→ WORK INSTRUCTION
Include in the output exactly the lines from the opening of the data through the line containing "incoherent: 0.205 mm", and nothing more.

→ DATA EXTRACTS
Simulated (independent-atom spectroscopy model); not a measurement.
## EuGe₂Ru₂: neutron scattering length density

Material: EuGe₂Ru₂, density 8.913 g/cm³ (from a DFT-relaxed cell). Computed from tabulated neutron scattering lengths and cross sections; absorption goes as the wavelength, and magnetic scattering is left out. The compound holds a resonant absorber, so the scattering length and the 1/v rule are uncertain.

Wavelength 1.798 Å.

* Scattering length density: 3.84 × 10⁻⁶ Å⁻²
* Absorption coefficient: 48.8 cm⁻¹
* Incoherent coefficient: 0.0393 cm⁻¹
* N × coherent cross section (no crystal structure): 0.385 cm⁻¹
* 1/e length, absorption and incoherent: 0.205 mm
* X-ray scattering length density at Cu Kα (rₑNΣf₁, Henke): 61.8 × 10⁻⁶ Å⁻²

→ EXERCISE SOLUTION
Simulated (independent-atom spectroscopy model); not a measurement.
## EuGe₂Ru₂: neutron scattering length density

Material: EuGe₂Ru₂, density 8.913 g/cm³ (from a DFT-relaxed cell). Computed from tabulated neutron scattering lengths and cross sections; absorption goes as the wavelength, and magnetic scattering is left out. The compound holds a resonant absorber, so the scattering length and the 1/v rule are uncertain.

Wavelength 1.798 Å.

* Scattering length density: 3.84 × 10⁻⁶ Å⁻²
* Absorption coefficient: 48.8 cm⁻¹
* Incoherent coefficient: 0.0393 cm⁻¹
* N × coherent cross section (no crystal structure): 0.385 cm⁻¹
* 1/e length, absorption and incoherent: 0.205 mm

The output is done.